- - -

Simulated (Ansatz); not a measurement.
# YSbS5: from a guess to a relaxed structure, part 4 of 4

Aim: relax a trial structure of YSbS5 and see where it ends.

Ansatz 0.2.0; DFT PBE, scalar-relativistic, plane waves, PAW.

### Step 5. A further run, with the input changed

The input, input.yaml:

- - -

* Work item: Starting at the first line of the records, print each line exactly, stopping after the line that contains "### Step 5.".

* Response box:
Simulated (Ansatz); not a measurement.
# YSbS5: from a guess to a relaxed structure, part 4 of 4

Aim: relax a trial structure of YSbS5 and see where it ends.

Ansatz 0.2.0; DFT PBE, scalar-relativistic, plane waves, PAW.

### Step 5. A further run, with the input changed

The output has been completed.